**PROVIDED DATA**
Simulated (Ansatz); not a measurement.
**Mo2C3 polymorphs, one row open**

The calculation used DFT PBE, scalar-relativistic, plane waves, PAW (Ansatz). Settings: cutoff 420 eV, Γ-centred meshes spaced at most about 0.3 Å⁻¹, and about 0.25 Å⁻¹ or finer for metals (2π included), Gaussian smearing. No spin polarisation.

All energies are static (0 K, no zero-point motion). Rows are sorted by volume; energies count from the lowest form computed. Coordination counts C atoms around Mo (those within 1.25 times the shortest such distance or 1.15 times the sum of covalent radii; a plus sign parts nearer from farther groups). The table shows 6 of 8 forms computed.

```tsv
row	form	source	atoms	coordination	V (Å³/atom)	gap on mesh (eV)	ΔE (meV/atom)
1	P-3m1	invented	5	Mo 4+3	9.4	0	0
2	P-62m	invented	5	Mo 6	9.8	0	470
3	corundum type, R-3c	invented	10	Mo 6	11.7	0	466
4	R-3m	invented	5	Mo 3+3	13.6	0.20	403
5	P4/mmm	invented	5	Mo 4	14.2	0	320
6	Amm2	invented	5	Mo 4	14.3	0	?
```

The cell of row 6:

**BRIEF**
Repeat exactly the lines of the listing above, from the one with "one row open**" down to the one with "The calculation used"; both of those lines belong in the range.

**EXERCISE SOLUTION**
**Mo2C3 polymorphs, one row open**

The calculation used DFT PBE, scalar-relativistic, plane waves, PAW (Ansatz). Settings: cutoff 420 eV, Γ-centred meshes spaced at most about 0.3 Å⁻¹, and about 0.25 Å⁻¹ or finer for metals (2π included), Gaussian smearing. No spin polarisation.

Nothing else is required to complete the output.